START STORED DATA

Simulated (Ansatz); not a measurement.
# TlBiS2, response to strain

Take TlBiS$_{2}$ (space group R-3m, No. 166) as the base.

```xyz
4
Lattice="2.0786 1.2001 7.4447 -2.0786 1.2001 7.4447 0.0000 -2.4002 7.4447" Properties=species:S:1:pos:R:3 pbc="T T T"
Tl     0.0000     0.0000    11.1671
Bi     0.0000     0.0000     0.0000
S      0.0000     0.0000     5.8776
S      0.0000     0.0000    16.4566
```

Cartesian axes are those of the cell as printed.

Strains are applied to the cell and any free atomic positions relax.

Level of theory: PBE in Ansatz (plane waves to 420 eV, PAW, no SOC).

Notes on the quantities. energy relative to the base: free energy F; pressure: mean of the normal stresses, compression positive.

END STORED DATA

_WORK INSTRUCTION_: Would you please copy out every line of the data exactly?

_TASK RESPONSE_:
Simulated (Ansatz); not a measurement.
# TlBiS2, response to strain

Take TlBiS$_{2}$ (space group R-3m, No. 166) as the base.

```xyz
4
Lattice="2.0786 1.2001 7.4447 -2.0786 1.2001 7.4447 0.0000 -2.4002 7.4447" Properties=species:S:1:pos:R:3 pbc="T T T"
Tl     0.0000     0.0000    11.1671
Bi     0.0000     0.0000     0.0000
S      0.0000     0.0000     5.8776
S      0.0000     0.0000    16.4566
```

Cartesian axes are those of the cell as printed.

Strains are applied to the cell and any free atomic positions relax.

Level of theory: PBE in Ansatz (plane waves to 420 eV, PAW, no SOC).

Notes on the quantities. energy relative to the base: free energy F; pressure: mean of the normal stresses, compression positive.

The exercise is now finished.